*Task item:* Transcribe the complete listing exactly.

(Given information)

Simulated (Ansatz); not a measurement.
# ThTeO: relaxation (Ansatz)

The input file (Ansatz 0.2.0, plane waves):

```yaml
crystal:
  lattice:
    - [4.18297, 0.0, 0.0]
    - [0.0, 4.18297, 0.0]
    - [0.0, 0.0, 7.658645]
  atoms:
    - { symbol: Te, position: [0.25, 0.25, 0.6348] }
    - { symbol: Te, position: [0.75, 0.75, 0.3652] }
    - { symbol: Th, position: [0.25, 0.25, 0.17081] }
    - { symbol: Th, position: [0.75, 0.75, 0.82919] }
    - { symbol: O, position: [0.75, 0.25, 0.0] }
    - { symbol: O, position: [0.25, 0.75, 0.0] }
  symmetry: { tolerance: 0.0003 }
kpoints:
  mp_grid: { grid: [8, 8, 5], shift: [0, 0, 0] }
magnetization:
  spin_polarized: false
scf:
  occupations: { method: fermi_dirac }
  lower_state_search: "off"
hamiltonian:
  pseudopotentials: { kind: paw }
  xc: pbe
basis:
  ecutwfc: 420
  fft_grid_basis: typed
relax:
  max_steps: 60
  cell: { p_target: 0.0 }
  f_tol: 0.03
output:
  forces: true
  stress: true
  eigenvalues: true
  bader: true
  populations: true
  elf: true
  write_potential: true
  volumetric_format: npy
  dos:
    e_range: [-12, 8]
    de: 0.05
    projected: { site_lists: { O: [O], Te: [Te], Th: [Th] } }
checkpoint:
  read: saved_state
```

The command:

(End Given information)

*Exercise response:*
Simulated (Ansatz); not a measurement.
# ThTeO: relaxation (Ansatz)

The input file (Ansatz 0.2.0, plane waves):

```yaml
crystal:
  lattice:
    - [4.18297, 0.0, 0.0]
    - [0.0, 4.18297, 0.0]
    - [0.0, 0.0, 7.658645]
  atoms:
    - { symbol: Te, position: [0.25, 0.25, 0.6348] }
    - { symbol: Te, position: [0.75, 0.75, 0.3652] }
    - { symbol: Th, position: [0.25, 0.25, 0.17081] }
    - { symbol: Th, position: [0.75, 0.75, 0.82919] }
    - { symbol: O, position: [0.75, 0.25, 0.0] }
    - { symbol: O, position: [0.25, 0.75, 0.0] }
  symmetry: { tolerance: 0.0003 }
kpoints:
  mp_grid: { grid: [8, 8, 5], shift: [0, 0, 0] }
magnetization:
  spin_polarized: false
scf:
  occupations: { method: fermi_dirac }
  lower_state_search: "off"
hamiltonian:
  pseudopotentials: { kind: paw }
  xc: pbe
basis:
  ecutwfc: 420
  fft_grid_basis: typed
relax:
  max_steps: 60
  cell: { p_target: 0.0 }
  f_tol: 0.03
output:
  forces: true
  stress: true
  eigenvalues: true
  bader: true
  populations: true
  elf: true
  write_potential: true
  volumetric_format: npy
  dos:
    e_range: [-12, 8]
    de: 0.05
    projected: { site_lists: { O: [O], Te: [Te], Th: [Th] } }
checkpoint:
  read: saved_state
```

The command:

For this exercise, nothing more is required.